> Exercise
Lines from the beginning of the entries up to and including the one with "meV/atom | +0.1 meV/atom |" must be duplicated word for word; leave out all others.

-------------------------

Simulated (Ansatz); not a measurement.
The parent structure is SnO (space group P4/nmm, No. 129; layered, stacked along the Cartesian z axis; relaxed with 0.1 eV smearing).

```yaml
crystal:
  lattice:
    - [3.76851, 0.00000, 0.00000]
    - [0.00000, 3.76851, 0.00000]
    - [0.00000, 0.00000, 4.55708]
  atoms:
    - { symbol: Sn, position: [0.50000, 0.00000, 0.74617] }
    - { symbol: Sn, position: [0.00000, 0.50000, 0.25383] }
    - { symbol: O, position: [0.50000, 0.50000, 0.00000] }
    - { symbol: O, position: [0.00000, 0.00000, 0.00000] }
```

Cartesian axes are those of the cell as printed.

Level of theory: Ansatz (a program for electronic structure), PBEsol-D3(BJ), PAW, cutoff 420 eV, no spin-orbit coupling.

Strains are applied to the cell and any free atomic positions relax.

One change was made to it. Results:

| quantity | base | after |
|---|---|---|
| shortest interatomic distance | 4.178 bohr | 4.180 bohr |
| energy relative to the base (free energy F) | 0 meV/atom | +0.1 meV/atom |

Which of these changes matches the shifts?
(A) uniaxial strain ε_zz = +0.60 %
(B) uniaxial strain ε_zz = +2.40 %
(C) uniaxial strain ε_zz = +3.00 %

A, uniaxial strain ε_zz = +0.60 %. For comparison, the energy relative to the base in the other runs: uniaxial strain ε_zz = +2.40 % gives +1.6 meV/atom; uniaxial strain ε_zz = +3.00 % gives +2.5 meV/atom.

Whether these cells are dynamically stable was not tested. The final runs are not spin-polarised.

-------------------------

> Answer space
Simulated (Ansatz); not a measurement.
The parent structure is SnO (space group P4/nmm, No. 129; layered, stacked along the Cartesian z axis; relaxed with 0.1 eV smearing).

```yaml
crystal:
  lattice:
    - [3.76851, 0.00000, 0.00000]
    - [0.00000, 3.76851, 0.00000]
    - [0.00000, 0.00000, 4.55708]
  atoms:
    - { symbol: Sn, position: [0.50000, 0.00000, 0.74617] }
    - { symbol: Sn, position: [0.00000, 0.50000, 0.25383] }
    - { symbol: O, position: [0.50000, 0.50000, 0.00000] }
    - { symbol: O, position: [0.00000, 0.00000, 0.00000] }
```

Cartesian axes are those of the cell as printed.

Level of theory: Ansatz (a program for electronic structure), PBEsol-D3(BJ), PAW, cutoff 420 eV, no spin-orbit coupling.

Strains are applied to the cell and any free atomic positions relax.

One change was made to it. Results:

| quantity | base | after |
|---|---|---|
| shortest interatomic distance | 4.178 bohr | 4.180 bohr |
| energy relative to the base (free energy F) | 0 meV/atom | +0.1 meV/atom |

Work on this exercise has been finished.